Brief:
The data below is to be repeated in full, exactly as shown.

Given information:
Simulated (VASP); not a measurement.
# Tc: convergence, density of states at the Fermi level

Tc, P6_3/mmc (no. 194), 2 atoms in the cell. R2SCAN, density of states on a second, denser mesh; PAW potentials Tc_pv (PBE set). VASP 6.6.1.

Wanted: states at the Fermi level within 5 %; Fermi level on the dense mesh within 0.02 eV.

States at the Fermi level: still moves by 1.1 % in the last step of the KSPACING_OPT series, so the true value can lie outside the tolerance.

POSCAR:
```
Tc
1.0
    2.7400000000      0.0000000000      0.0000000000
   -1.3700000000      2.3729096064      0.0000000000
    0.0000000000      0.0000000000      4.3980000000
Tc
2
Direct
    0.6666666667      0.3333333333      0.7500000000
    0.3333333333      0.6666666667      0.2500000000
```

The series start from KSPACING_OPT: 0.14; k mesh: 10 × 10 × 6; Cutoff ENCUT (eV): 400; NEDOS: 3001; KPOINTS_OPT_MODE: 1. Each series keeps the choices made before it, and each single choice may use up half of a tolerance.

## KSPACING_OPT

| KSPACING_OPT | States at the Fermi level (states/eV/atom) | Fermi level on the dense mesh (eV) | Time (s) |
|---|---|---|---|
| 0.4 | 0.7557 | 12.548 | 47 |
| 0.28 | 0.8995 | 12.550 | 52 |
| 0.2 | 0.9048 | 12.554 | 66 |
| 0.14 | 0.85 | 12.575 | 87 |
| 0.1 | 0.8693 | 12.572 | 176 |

Exercise solution:
Simulated (VASP); not a measurement.
# Tc: convergence, density of states at the Fermi level

Tc, P6_3/mmc (no. 194), 2 atoms in the cell. R2SCAN, density of states on a second, denser mesh; PAW potentials Tc_pv (PBE set). VASP 6.6.1.

Wanted: states at the Fermi level within 5 %; Fermi level on the dense mesh within 0.02 eV.

States at the Fermi level: still moves by 1.1 % in the last step of the KSPACING_OPT series, so the true value can lie outside the tolerance.

POSCAR:
```
Tc
1.0
    2.7400000000      0.0000000000      0.0000000000
   -1.3700000000      2.3729096064      0.0000000000
    0.0000000000      0.0000000000      4.3980000000
Tc
2
Direct
    0.6666666667      0.3333333333      0.7500000000
    0.3333333333      0.6666666667      0.2500000000
```

The series start from KSPACING_OPT: 0.14; k mesh: 10 × 10 × 6; Cutoff ENCUT (eV): 400; NEDOS: 3001; KPOINTS_OPT_MODE: 1. Each series keeps the choices made before it, and each single choice may use up half of a tolerance.

## KSPACING_OPT

| KSPACING_OPT | States at the Fermi level (states/eV/atom) | Fermi level on the dense mesh (eV) | Time (s) |
|---|---|---|---|
| 0.4 | 0.7557 | 12.548 | 47 |
| 0.28 | 0.8995 | 12.550 | 52 |
| 0.2 | 0.9048 | 12.554 | 66 |
| 0.14 | 0.85 | 12.575 | 87 |
| 0.1 | 0.8693 | 12.572 | 176 |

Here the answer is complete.